ASSIGNED TASK =
A complete, word-for-word restatement of the entries is needed.

───── DATA FOR ANALYSIS

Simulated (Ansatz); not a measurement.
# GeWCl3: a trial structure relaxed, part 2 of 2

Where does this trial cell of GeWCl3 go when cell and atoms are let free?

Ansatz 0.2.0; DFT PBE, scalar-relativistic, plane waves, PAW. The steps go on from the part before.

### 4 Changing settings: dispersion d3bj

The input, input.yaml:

──────────

WRITTEN REPLY =
Simulated (Ansatz); not a measurement.
# GeWCl3: a trial structure relaxed, part 2 of 2

Where does this trial cell of GeWCl3 go when cell and atoms are let free?

Ansatz 0.2.0; DFT PBE, scalar-relativistic, plane waves, PAW. The steps go on from the part before.

### 4 Changing settings: dispersion d3bj

The input, input.yaml:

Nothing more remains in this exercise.